== Entries shown

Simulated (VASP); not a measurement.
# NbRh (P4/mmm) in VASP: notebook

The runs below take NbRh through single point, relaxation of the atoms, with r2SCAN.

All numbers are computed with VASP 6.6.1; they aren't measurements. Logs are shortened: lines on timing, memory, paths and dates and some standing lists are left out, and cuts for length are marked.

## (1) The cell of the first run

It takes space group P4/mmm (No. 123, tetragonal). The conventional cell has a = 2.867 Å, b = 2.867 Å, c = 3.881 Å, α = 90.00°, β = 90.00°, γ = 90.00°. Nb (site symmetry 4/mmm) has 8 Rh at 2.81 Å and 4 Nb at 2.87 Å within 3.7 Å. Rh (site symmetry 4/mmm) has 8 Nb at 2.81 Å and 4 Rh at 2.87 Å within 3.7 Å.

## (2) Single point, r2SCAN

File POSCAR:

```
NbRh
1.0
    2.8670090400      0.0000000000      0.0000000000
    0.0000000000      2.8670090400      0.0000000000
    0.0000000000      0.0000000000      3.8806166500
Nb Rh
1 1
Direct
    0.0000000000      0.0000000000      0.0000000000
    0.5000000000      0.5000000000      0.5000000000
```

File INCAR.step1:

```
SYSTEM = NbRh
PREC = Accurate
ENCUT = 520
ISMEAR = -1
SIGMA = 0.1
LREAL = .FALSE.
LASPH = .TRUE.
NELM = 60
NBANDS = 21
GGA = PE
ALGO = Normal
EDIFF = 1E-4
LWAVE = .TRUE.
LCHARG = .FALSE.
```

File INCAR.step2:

====

Exactly as given, restate all the lines above.

* [Solution]:
Simulated (VASP); not a measurement.
# NbRh (P4/mmm) in VASP: notebook

The runs below take NbRh through single point, relaxation of the atoms, with r2SCAN.

All numbers are computed with VASP 6.6.1; they aren't measurements. Logs are shortened: lines on timing, memory, paths and dates and some standing lists are left out, and cuts for length are marked.

## (1) The cell of the first run

It takes space group P4/mmm (No. 123, tetragonal). The conventional cell has a = 2.867 Å, b = 2.867 Å, c = 3.881 Å, α = 90.00°, β = 90.00°, γ = 90.00°. Nb (site symmetry 4/mmm) has 8 Rh at 2.81 Å and 4 Nb at 2.87 Å within 3.7 Å. Rh (site symmetry 4/mmm) has 8 Nb at 2.81 Å and 4 Rh at 2.87 Å within 3.7 Å.

## (2) Single point, r2SCAN

File POSCAR:

```
NbRh
1.0
    2.8670090400      0.0000000000      0.0000000000
    0.0000000000      2.8670090400      0.0000000000
    0.0000000000      0.0000000000      3.8806166500
Nb Rh
1 1
Direct
    0.0000000000      0.0000000000      0.0000000000
    0.5000000000      0.5000000000      0.5000000000
```

File INCAR.step1:

```
SYSTEM = NbRh
PREC = Accurate
ENCUT = 520
ISMEAR = -1
SIGMA = 0.1
LREAL = .FALSE.
LASPH = .TRUE.
NELM = 60
NBANDS = 21
GGA = PE
ALGO = Normal
EDIFF = 1E-4
LWAVE = .TRUE.
LCHARG = .FALSE.
```

File INCAR.step2:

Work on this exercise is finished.